**REQUIREMENT:**
What you output should match the data below exactly.

**INFORMATION PROVIDED:**
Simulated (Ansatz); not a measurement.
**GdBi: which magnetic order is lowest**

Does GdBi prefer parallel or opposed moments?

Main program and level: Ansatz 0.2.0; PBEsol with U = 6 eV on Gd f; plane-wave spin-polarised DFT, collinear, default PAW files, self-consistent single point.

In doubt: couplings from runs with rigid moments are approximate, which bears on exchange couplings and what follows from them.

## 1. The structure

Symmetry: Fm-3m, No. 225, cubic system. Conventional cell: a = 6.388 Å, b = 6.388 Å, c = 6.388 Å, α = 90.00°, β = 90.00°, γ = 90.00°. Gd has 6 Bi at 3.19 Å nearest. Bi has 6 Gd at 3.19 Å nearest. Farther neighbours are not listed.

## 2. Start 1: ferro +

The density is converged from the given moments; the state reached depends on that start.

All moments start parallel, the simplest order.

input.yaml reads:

**WORKED SOLUTION:**
Simulated (Ansatz); not a measurement.
**GdBi: which magnetic order is lowest**

Does GdBi prefer parallel or opposed moments?

Main program and level: Ansatz 0.2.0; PBEsol with U = 6 eV on Gd f; plane-wave spin-polarised DFT, collinear, default PAW files, self-consistent single point.

In doubt: couplings from runs with rigid moments are approximate, which bears on exchange couplings and what follows from them.

## 1. The structure

Symmetry: Fm-3m, No. 225, cubic system. Conventional cell: a = 6.388 Å, b = 6.388 Å, c = 6.388 Å, α = 90.00°, β = 90.00°, γ = 90.00°. Gd has 6 Bi at 3.19 Å nearest. Bi has 6 Gd at 3.19 Å nearest. Farther neighbours are not listed.

## 2. Start 1: ferro +

The density is converged from the given moments; the state reached depends on that start.

All moments start parallel, the simplest order.

input.yaml reads:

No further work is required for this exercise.